((

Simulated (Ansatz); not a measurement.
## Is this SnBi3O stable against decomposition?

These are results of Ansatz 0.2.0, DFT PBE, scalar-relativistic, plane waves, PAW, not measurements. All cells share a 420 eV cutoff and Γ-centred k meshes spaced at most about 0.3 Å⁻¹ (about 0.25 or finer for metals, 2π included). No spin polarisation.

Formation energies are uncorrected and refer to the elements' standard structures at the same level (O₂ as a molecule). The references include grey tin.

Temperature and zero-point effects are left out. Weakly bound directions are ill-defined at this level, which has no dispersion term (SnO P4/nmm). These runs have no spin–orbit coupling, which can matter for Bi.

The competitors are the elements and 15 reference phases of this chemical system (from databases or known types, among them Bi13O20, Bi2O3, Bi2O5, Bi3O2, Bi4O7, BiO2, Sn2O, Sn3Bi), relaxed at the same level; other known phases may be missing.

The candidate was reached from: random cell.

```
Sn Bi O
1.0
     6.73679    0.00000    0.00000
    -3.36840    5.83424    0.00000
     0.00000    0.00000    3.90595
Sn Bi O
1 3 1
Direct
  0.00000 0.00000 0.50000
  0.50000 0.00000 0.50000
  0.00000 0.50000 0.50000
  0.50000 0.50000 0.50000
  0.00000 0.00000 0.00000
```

))

WORK ITEM: Quote exactly the stretch of lines above that starts at the first one and ends at the line with "Formation energies are", and nothing beyond it.

TASK RESPONSE:
Simulated (Ansatz); not a measurement.
## Is this SnBi3O stable against decomposition?

These are results of Ansatz 0.2.0, DFT PBE, scalar-relativistic, plane waves, PAW, not measurements. All cells share a 420 eV cutoff and Γ-centred k meshes spaced at most about 0.3 Å⁻¹ (about 0.25 or finer for metals, 2π included). No spin polarisation.

Formation energies are uncorrected and refer to the elements' standard structures at the same level (O₂ as a molecule). The references include grey tin.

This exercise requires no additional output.